→ Recorded data:
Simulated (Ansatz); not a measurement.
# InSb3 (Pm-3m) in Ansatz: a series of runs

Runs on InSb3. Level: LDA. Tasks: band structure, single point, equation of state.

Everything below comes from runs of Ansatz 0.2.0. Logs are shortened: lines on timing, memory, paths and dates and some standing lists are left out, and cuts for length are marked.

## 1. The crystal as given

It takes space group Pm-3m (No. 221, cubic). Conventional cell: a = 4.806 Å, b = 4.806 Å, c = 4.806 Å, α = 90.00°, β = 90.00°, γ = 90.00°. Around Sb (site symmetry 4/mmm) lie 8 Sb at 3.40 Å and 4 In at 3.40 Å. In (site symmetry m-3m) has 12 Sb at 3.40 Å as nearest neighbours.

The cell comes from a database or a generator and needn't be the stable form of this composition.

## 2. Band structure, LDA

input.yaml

→ Activity: Reproduce the data verbatim, line for line.

→ Task result:
Simulated (Ansatz); not a measurement.
# InSb3 (Pm-3m) in Ansatz: a series of runs

Runs on InSb3. Level: LDA. Tasks: band structure, single point, equation of state.

Everything below comes from runs of Ansatz 0.2.0. Logs are shortened: lines on timing, memory, paths and dates and some standing lists are left out, and cuts for length are marked.

## 1. The crystal as given

It takes space group Pm-3m (No. 221, cubic). Conventional cell: a = 4.806 Å, b = 4.806 Å, c = 4.806 Å, α = 90.00°, β = 90.00°, γ = 90.00°. Around Sb (site symmetry 4/mmm) lie 8 Sb at 3.40 Å and 4 In at 3.40 Å. In (site symmetry m-3m) has 12 Sb at 3.40 Å as nearest neighbours.

The cell comes from a database or a generator and needn't be the stable form of this composition.

## 2. Band structure, LDA

input.yaml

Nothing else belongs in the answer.